■ Excerpted records:
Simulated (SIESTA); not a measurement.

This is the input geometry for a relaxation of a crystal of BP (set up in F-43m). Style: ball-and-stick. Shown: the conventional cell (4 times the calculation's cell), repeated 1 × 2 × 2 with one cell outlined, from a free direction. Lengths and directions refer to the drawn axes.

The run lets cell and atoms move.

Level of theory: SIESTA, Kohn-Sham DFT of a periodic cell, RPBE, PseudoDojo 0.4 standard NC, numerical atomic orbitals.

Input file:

■ Work task: Word for word, output the records that appear above.

■ Task solution:
Simulated (SIESTA); not a measurement.

This is the input geometry for a relaxation of a crystal of BP (set up in F-43m). Style: ball-and-stick. Shown: the conventional cell (4 times the calculation's cell), repeated 1 × 2 × 2 with one cell outlined, from a free direction. Lengths and directions refer to the drawn axes.

The run lets cell and atoms move.

Level of theory: SIESTA, Kohn-Sham DFT of a periodic cell, RPBE, PseudoDojo 0.4 standard NC, numerical atomic orbitals.

Input file:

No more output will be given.